§ **SUPPLIED ENTRIES**
--
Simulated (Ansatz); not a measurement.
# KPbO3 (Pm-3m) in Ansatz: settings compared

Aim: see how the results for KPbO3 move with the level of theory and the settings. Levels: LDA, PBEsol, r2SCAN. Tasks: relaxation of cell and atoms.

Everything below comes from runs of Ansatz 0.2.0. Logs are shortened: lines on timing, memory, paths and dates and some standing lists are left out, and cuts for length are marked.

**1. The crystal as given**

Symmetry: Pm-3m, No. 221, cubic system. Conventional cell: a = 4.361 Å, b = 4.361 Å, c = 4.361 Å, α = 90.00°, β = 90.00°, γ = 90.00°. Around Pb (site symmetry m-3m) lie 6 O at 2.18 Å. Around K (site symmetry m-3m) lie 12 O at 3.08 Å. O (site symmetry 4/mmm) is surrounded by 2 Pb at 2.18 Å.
--

§ **WORK INSTRUCTION**
Transcribe all the material, making sure each line matches the original.

§ **PROBLEM SOLUTION**
Simulated (Ansatz); not a measurement.
# KPbO3 (Pm-3m) in Ansatz: settings compared

Aim: see how the results for KPbO3 move with the level of theory and the settings. Levels: LDA, PBEsol, r2SCAN. Tasks: relaxation of cell and atoms.

Everything below comes from runs of Ansatz 0.2.0. Logs are shortened: lines on timing, memory, paths and dates and some standing lists are left out, and cuts for length are marked.

**1. The crystal as given**

Symmetry: Pm-3m, No. 221, cubic system. Conventional cell: a = 4.361 Å, b = 4.361 Å, c = 4.361 Å, α = 90.00°, β = 90.00°, γ = 90.00°. Around Pb (site symmetry m-3m) lie 6 O at 2.18 Å. Around K (site symmetry m-3m) lie 12 O at 3.08 Å. O (site symmetry 4/mmm) is surrounded by 2 Pb at 2.18 Å.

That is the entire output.